### REQUIREMENT
Please output each line of the data exactly as it appears.

++++ RAW DATA

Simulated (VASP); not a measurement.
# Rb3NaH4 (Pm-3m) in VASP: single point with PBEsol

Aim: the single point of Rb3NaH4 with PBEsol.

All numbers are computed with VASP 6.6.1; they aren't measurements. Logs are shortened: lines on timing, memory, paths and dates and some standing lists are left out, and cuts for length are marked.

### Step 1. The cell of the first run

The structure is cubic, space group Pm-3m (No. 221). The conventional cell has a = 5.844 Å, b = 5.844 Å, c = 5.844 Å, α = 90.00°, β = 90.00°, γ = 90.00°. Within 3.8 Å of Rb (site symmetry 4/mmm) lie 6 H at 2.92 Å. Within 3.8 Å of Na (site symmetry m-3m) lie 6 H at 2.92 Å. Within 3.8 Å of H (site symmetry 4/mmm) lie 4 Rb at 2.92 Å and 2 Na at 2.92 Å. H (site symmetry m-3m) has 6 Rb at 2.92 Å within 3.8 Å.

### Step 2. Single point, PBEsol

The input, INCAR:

++++++++

### WRITTEN ANSWER
Simulated (VASP); not a measurement.
# Rb3NaH4 (Pm-3m) in VASP: single point with PBEsol

Aim: the single point of Rb3NaH4 with PBEsol.

All numbers are computed with VASP 6.6.1; they aren't measurements. Logs are shortened: lines on timing, memory, paths and dates and some standing lists are left out, and cuts for length are marked.

### Step 1. The cell of the first run

The structure is cubic, space group Pm-3m (No. 221). The conventional cell has a = 5.844 Å, b = 5.844 Å, c = 5.844 Å, α = 90.00°, β = 90.00°, γ = 90.00°. Within 3.8 Å of Rb (site symmetry 4/mmm) lie 6 H at 2.92 Å. Within 3.8 Å of Na (site symmetry m-3m) lie 6 H at 2.92 Å. Within 3.8 Å of H (site symmetry 4/mmm) lie 4 Rb at 2.92 Å and 2 Na at 2.92 Å. H (site symmetry m-3m) has 6 Rb at 2.92 Å within 3.8 Å.

### Step 2. Single point, PBEsol

The input, INCAR:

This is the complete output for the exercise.